**ASSIGNMENT:**
Set the entries below down again, please. Match them exactly.

**DATA EXCERPTS:**
== Segment start ==
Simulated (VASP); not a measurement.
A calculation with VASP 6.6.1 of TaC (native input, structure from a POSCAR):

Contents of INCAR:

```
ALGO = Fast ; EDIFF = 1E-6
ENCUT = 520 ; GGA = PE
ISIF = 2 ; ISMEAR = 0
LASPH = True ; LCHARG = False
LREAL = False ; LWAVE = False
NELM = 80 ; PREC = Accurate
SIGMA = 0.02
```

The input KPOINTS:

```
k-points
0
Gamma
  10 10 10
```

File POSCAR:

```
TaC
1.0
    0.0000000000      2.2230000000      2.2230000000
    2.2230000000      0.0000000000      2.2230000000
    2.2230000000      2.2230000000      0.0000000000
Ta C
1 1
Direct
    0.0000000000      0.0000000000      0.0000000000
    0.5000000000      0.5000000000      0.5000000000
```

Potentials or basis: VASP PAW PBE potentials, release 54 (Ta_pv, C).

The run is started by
== Segment end ==

**TASK RESULT:**
Simulated (VASP); not a measurement.
A calculation with VASP 6.6.1 of TaC (native input, structure from a POSCAR):

Contents of INCAR:

```
ALGO = Fast ; EDIFF = 1E-6
ENCUT = 520 ; GGA = PE
ISIF = 2 ; ISMEAR = 0
LASPH = True ; LCHARG = False
LREAL = False ; LWAVE = False
NELM = 80 ; PREC = Accurate
SIGMA = 0.02
```

The input KPOINTS:

```
k-points
0
Gamma
  10 10 10
```

File POSCAR:

```
TaC
1.0
    0.0000000000      2.2230000000      2.2230000000
    2.2230000000      0.0000000000      2.2230000000
    2.2230000000      2.2230000000      0.0000000000
Ta C
1 1
Direct
    0.0000000000      0.0000000000      0.0000000000
    0.5000000000      0.5000000000      0.5000000000
```

Potentials or basis: VASP PAW PBE potentials, release 54 (Ta_pv, C).

The run is started by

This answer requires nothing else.